Top of Provided records

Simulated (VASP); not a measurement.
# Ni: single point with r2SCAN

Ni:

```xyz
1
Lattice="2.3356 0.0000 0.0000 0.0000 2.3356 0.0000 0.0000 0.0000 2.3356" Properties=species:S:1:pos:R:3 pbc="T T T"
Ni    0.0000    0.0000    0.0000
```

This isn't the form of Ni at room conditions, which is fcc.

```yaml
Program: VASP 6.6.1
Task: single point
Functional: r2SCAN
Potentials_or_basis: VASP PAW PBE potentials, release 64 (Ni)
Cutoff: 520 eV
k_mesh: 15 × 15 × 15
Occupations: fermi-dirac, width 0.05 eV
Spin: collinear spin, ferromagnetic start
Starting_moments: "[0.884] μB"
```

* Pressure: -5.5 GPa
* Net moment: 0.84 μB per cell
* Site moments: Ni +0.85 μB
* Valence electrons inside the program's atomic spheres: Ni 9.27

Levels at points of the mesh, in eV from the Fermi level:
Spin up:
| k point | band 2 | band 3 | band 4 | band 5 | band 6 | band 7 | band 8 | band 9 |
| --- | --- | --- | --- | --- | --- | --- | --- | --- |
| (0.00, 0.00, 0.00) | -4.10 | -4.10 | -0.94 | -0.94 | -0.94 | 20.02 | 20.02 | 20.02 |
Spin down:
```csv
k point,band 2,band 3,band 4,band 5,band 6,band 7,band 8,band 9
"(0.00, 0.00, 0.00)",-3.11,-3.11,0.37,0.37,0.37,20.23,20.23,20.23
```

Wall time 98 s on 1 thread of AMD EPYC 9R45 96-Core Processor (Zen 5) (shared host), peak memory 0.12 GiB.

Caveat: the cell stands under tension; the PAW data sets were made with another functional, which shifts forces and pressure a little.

Bottom of Provided records

Assigned task: From the records above, copy only the lines starting with the line that holds "Ni +0.85 μB" and going on through the line that holds "Wall time 98", exactly as written.

Written answer:
* Site moments: Ni +0.85 μB
* Valence electrons inside the program's atomic spheres: Ni 9.27

Levels at points of the mesh, in eV from the Fermi level:
Spin up:
| k point | band 2 | band 3 | band 4 | band 5 | band 6 | band 7 | band 8 | band 9 |
| --- | --- | --- | --- | --- | --- | --- | --- | --- |
| (0.00, 0.00, 0.00) | -4.10 | -4.10 | -0.94 | -0.94 | -0.94 | 20.02 | 20.02 | 20.02 |
Spin down:
```csv
k point,band 2,band 3,band 4,band 5,band 6,band 7,band 8,band 9
"(0.00, 0.00, 0.00)",-3.11,-3.11,0.37,0.37,0.37,20.23,20.23,20.23
```

Wall time 98 s on 1 thread of AMD EPYC 9R45 96-Core Processor (Zen 5) (shared host), peak memory 0.12 GiB.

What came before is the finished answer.